» DATA EXTRACT:
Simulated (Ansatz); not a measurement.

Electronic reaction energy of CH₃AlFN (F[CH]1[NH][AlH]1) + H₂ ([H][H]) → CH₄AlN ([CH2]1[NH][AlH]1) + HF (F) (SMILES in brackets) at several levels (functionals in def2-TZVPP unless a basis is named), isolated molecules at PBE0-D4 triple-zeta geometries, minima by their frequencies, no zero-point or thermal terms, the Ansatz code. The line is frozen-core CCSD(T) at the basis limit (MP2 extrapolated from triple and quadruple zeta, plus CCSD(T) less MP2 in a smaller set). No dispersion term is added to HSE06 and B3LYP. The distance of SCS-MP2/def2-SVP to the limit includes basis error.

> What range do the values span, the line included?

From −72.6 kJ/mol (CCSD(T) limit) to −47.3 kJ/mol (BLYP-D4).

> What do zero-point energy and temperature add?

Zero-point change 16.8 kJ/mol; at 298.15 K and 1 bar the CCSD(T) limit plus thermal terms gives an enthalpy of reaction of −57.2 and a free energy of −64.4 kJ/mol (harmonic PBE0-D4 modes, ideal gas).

» WORK REQUEST: Using the records above, set down exactly the lines from the one with "the line included?" through the one with "and temperature add?", inclusive, and nothing more.

» RESULT:
> What range do the values span, the line included?

From −72.6 kJ/mol (CCSD(T) limit) to −47.3 kJ/mol (BLYP-D4).

> What do zero-point energy and temperature add?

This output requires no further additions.